------------------------------------

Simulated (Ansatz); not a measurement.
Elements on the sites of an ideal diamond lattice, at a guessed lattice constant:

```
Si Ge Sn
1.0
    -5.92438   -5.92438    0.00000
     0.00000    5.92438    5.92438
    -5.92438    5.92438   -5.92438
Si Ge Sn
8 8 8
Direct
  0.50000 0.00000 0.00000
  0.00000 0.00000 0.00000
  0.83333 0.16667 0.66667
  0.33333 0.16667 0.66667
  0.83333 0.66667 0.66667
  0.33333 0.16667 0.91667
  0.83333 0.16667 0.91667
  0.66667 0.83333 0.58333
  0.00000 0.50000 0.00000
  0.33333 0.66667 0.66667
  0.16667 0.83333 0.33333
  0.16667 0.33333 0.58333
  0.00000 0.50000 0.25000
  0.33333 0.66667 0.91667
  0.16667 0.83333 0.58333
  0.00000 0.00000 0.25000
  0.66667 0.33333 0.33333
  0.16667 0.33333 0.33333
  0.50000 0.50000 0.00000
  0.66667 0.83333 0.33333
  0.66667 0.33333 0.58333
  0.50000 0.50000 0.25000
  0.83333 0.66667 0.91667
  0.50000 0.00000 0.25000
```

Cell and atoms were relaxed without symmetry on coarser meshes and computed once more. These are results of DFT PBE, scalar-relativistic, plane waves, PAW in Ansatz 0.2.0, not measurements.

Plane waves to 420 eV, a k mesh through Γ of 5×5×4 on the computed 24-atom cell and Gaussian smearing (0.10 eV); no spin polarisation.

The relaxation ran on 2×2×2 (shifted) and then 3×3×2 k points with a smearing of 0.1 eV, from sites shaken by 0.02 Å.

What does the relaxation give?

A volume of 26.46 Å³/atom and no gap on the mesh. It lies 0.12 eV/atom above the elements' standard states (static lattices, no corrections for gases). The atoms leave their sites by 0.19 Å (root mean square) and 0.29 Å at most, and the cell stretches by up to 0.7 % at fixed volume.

------------------------------------

*Work item*
Your answer should be the lines above from the one containing "Elements on the" through the one containing "What does the relaxation give?", copied exactly and with both ends kept.

*Response area*
Elements on the sites of an ideal diamond lattice, at a guessed lattice constant:

```
Si Ge Sn
1.0
    -5.92438   -5.92438    0.00000
     0.00000    5.92438    5.92438
    -5.92438    5.92438   -5.92438
Si Ge Sn
8 8 8
Direct
  0.50000 0.00000 0.00000
  0.00000 0.00000 0.00000
  0.83333 0.16667 0.66667
  0.33333 0.16667 0.66667
  0.83333 0.66667 0.66667
  0.33333 0.16667 0.91667
  0.83333 0.16667 0.91667
  0.66667 0.83333 0.58333
  0.00000 0.50000 0.00000
  0.33333 0.66667 0.66667
  0.16667 0.83333 0.33333
  0.16667 0.33333 0.58333
  0.00000 0.50000 0.25000
  0.33333 0.66667 0.91667
  0.16667 0.83333 0.58333
  0.00000 0.00000 0.25000
  0.66667 0.33333 0.33333
  0.16667 0.33333 0.33333
  0.50000 0.50000 0.00000
  0.66667 0.83333 0.33333
  0.66667 0.33333 0.58333
  0.50000 0.50000 0.25000
  0.83333 0.66667 0.91667
  0.50000 0.00000 0.25000
```

Cell and atoms were relaxed without symmetry on coarser meshes and computed once more. These are results of DFT PBE, scalar-relativistic, plane waves, PAW in Ansatz 0.2.0, not measurements.

Plane waves to 420 eV, a k mesh through Γ of 5×5×4 on the computed 24-atom cell and Gaussian smearing (0.10 eV); no spin polarisation.

The relaxation ran on 2×2×2 (shifted) and then 3×3×2 k points with a smearing of 0.1 eV, from sites shaken by 0.02 Å.

What does the relaxation give?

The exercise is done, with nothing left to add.